Start of RECORD EXTRACTS

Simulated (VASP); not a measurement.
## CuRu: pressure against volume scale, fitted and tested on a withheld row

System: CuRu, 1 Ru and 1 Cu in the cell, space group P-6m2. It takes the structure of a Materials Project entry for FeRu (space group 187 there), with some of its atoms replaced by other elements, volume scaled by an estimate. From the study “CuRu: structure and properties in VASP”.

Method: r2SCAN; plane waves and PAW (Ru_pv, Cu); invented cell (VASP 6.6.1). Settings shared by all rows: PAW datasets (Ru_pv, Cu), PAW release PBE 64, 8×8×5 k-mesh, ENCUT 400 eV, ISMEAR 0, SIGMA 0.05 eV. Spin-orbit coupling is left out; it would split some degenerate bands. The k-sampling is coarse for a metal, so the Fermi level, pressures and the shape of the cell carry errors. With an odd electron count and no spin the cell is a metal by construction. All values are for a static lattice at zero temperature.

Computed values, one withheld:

End of RECORD EXTRACTS

= WORK TASK =
Look above for the line with "## CuRu: pressure" and the line with "System: CuRu, 1". Write out those two lines and all the lines between them, exactly, and no others.

= TASK OUTPUT =
## CuRu: pressure against volume scale, fitted and tested on a withheld row

System: CuRu, 1 Ru and 1 Cu in the cell, space group P-6m2. It takes the structure of a Materials Project entry for FeRu (space group 187 there), with some of its atoms replaced by other elements, volume scaled by an estimate. From the study “CuRu: structure and properties in VASP”.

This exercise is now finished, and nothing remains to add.